- Given data -
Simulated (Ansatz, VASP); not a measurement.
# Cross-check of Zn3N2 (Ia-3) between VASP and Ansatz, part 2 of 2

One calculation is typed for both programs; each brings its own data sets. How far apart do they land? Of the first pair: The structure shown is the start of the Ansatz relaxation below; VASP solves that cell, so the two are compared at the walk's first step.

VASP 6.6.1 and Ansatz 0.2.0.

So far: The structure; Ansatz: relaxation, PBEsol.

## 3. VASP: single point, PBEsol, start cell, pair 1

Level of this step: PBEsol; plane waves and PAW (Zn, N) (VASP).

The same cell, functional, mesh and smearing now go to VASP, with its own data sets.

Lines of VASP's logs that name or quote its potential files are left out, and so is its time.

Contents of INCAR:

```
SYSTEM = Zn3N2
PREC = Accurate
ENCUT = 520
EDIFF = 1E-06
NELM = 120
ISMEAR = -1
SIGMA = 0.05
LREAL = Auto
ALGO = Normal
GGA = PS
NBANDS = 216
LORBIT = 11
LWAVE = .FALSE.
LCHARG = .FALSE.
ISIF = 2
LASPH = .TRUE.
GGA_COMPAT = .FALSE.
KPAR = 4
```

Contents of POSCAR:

- Assigned task -
Please transcribe only the lines in the records above running from the line that has "VASP 6.6.1 and Ansatz 0.2.0." through the line that has "The same cell, functional, mesh", both included, exactly as they appear.

- Your response -
VASP 6.6.1 and Ansatz 0.2.0.

So far: The structure; Ansatz: relaxation, PBEsol.

## 3. VASP: single point, PBEsol, start cell, pair 1

Level of this step: PBEsol; plane waves and PAW (Zn, N) (VASP).

The same cell, functional, mesh and smearing now go to VASP, with its own data sets.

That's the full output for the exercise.